(Beginning of EXTRACTED ENTRIES)
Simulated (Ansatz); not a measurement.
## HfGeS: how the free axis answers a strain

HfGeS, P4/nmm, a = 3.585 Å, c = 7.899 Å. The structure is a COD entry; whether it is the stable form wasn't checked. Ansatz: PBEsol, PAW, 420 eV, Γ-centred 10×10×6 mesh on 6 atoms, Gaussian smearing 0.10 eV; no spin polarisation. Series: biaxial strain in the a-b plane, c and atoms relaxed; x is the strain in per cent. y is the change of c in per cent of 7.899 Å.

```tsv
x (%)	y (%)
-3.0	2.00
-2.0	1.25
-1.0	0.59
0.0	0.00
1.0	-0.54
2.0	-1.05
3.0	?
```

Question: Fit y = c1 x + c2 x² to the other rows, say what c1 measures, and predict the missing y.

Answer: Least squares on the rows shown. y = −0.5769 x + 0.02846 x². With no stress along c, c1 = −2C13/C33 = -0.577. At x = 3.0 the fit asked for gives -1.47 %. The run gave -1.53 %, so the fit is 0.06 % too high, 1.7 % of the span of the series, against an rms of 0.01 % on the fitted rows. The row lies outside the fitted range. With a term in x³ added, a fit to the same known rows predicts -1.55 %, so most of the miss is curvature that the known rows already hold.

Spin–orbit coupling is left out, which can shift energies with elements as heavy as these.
(End of EXTRACTED ENTRIES)

■ WORK REQUEST:
The response must consist solely of the lines from the first line of the entries through the line containing "Question: Fit y", repeated exactly.

■ EXPECTED ANSWER:
Simulated (Ansatz); not a measurement.
## HfGeS: how the free axis answers a strain

HfGeS, P4/nmm, a = 3.585 Å, c = 7.899 Å. The structure is a COD entry; whether it is the stable form wasn't checked. Ansatz: PBEsol, PAW, 420 eV, Γ-centred 10×10×6 mesh on 6 atoms, Gaussian smearing 0.10 eV; no spin polarisation. Series: biaxial strain in the a-b plane, c and atoms relaxed; x is the strain in per cent. y is the change of c in per cent of 7.899 Å.

```tsv
x (%)	y (%)
-3.0	2.00
-2.0	1.25
-1.0	0.59
0.0	0.00
1.0	-0.54
2.0	-1.05
3.0	?
```

Question: Fit y = c1 x + c2 x² to the other rows, say what c1 measures, and predict the missing y.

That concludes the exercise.